## Action item:
Your answer must be the full set of entries, repeated exactly.

## Dataset extract:
=== Section Start ===

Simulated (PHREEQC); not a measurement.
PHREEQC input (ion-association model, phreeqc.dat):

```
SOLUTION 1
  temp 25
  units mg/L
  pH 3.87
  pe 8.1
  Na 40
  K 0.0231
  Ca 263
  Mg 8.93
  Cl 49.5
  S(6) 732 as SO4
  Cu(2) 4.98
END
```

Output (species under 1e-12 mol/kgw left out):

=== Section End ===

## Task result:
Simulated (PHREEQC); not a measurement.
PHREEQC input (ion-association model, phreeqc.dat):

```
SOLUTION 1
  temp 25
  units mg/L
  pH 3.87
  pe 8.1
  Na 40
  K 0.0231
  Ca 263
  Mg 8.93
  Cl 49.5
  S(6) 732 as SO4
  Cu(2) 4.98
END
```

Output (species under 1e-12 mol/kgw left out):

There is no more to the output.